========================
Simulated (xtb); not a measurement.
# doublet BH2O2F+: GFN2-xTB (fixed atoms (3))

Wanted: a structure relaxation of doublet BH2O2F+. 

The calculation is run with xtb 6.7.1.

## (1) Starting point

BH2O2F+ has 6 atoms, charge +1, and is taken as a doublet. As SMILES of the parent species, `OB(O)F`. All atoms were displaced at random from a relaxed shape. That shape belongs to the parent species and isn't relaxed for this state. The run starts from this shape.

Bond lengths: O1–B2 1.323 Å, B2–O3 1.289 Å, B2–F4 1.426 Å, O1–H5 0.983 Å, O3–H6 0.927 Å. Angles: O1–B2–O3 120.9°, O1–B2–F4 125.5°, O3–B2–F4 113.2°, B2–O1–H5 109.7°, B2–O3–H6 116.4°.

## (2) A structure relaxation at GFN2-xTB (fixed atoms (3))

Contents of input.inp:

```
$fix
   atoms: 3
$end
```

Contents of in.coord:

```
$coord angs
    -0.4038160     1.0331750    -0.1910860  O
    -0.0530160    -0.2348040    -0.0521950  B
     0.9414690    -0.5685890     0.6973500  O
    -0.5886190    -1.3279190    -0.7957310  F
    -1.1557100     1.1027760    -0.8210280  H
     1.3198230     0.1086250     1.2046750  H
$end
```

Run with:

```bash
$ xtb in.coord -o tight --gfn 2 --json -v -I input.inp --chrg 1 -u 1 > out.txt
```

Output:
========================

Brief:
In the listing above, find the line containing "Wanted: a structure" and the line containing "## (1) Starting point", then retype both and every line between them exactly, with nothing else.

Task answer:
Wanted: a structure relaxation of doublet BH2O2F+. 

The calculation is run with xtb 6.7.1.

## (1) Starting point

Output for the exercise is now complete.